> Work item: Here are some entries. Print them exactly as they are.

> Information given:
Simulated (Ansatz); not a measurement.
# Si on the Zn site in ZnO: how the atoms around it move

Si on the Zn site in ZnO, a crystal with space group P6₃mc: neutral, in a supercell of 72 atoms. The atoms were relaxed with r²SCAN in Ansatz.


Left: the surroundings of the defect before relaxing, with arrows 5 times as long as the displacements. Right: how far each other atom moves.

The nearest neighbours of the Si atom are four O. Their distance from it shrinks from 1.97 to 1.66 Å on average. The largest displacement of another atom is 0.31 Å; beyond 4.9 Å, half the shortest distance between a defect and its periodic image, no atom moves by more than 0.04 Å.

> Written response:
Simulated (Ansatz); not a measurement.
# Si on the Zn site in ZnO: how the atoms around it move

Si on the Zn site in ZnO, a crystal with space group P6₃mc: neutral, in a supercell of 72 atoms. The atoms were relaxed with r²SCAN in Ansatz.


Left: the surroundings of the defect before relaxing, with arrows 5 times as long as the displacements. Right: how far each other atom moves.

The nearest neighbours of the Si atom are four O. Their distance from it shrinks from 1.97 to 1.66 Å on average. The largest displacement of another atom is 0.31 Å; beyond 4.9 Å, half the shortest distance between a defect and its periodic image, no atom moves by more than 0.04 Å.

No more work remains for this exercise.